---+---

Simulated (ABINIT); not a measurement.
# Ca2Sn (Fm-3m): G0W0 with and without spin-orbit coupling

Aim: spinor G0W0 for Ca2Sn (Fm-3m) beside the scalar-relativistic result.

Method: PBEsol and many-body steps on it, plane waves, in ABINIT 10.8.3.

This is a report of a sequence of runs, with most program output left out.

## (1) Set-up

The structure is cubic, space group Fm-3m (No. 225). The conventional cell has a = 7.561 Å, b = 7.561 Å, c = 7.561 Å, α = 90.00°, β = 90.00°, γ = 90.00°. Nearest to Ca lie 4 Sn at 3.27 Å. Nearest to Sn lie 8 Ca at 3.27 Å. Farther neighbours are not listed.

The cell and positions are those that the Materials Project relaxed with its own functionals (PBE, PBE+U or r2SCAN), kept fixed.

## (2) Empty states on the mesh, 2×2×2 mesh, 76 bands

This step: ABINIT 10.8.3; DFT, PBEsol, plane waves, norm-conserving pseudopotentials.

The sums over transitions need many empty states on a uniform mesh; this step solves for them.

---+---

Action item | From the first line of the listing above to the line with "This step: ABINIT", please transcribe each line exactly, both ends included, and nothing beyond that.

Task result |
Simulated (ABINIT); not a measurement.
# Ca2Sn (Fm-3m): G0W0 with and without spin-orbit coupling

Aim: spinor G0W0 for Ca2Sn (Fm-3m) beside the scalar-relativistic result.

Method: PBEsol and many-body steps on it, plane waves, in ABINIT 10.8.3.

This is a report of a sequence of runs, with most program output left out.

## (1) Set-up

The structure is cubic, space group Fm-3m (No. 225). The conventional cell has a = 7.561 Å, b = 7.561 Å, c = 7.561 Å, α = 90.00°, β = 90.00°, γ = 90.00°. Nearest to Ca lie 4 Sn at 3.27 Å. Nearest to Sn lie 8 Ca at 3.27 Å. Farther neighbours are not listed.

The cell and positions are those that the Materials Project relaxed with its own functionals (PBE, PBE+U or r2SCAN), kept fixed.

## (2) Empty states on the mesh, 2×2×2 mesh, 76 bands

This step: ABINIT 10.8.3; DFT, PBEsol, plane waves, norm-conserving pseudopotentials.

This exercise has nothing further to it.